**Work request:**
Within the listing below, please copy exactly the lines between the line holding "zero (metallic) |" and the line holding "k-mesh | 11×11×8 |", inclusive.

**Information given:**
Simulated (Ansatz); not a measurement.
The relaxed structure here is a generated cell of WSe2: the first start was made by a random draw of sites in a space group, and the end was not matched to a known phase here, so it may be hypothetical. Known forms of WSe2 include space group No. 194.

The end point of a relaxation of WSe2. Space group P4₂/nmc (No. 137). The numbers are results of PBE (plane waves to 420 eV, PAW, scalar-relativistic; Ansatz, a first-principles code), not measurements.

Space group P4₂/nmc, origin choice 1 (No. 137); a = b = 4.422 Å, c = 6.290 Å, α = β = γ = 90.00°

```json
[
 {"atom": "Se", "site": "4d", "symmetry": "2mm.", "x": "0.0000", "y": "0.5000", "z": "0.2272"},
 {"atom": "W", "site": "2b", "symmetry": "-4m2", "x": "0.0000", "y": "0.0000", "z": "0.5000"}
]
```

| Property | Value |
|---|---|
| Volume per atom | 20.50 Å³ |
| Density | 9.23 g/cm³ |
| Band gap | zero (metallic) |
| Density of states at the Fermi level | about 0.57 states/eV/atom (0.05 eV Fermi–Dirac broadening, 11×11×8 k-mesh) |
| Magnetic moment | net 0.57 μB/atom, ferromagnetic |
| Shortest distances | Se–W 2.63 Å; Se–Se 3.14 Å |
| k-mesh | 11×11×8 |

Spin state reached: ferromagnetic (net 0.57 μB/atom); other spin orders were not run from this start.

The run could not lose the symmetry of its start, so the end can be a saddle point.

**Task output:**
| Band gap | zero (metallic) |
| Density of states at the Fermi level | about 0.57 states/eV/atom (0.05 eV Fermi–Dirac broadening, 11×11×8 k-mesh) |
| Magnetic moment | net 0.57 μB/atom, ferromagnetic |
| Shortest distances | Se–W 2.63 Å; Se–Se 3.14 Å |
| k-mesh | 11×11×8 |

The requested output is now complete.